BRIEF:
A full, exact copy of the records below is the required answer.

LISTED RECORDS:
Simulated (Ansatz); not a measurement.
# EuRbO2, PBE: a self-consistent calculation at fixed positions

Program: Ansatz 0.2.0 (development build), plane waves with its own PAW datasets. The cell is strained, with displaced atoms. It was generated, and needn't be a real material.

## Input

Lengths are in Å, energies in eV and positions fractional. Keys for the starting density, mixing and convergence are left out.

TASK OUTPUT:
Simulated (Ansatz); not a measurement.
# EuRbO2, PBE: a self-consistent calculation at fixed positions

Program: Ansatz 0.2.0 (development build), plane waves with its own PAW datasets. The cell is strained, with displaced atoms. It was generated, and needn't be a real material.

## Input

Lengths are in Å, energies in eV and positions fractional. Keys for the starting density, mixing and convergence are left out.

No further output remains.